Start of Block

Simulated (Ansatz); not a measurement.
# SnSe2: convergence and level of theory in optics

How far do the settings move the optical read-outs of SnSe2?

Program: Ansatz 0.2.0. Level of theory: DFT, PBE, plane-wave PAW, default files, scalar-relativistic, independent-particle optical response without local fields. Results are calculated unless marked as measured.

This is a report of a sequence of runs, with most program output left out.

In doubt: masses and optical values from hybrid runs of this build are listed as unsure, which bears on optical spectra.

End of Block

* Work order
Each record must be transcribed word for word.

* Exercise response
Simulated (Ansatz); not a measurement.
# SnSe2: convergence and level of theory in optics

How far do the settings move the optical read-outs of SnSe2?

Program: Ansatz 0.2.0. Level of theory: DFT, PBE, plane-wave PAW, default files, scalar-relativistic, independent-particle optical response without local fields. Results are calculated unless marked as measured.

This is a report of a sequence of runs, with most program output left out.

In doubt: masses and optical values from hybrid runs of this build are listed as unsure, which bears on optical spectra.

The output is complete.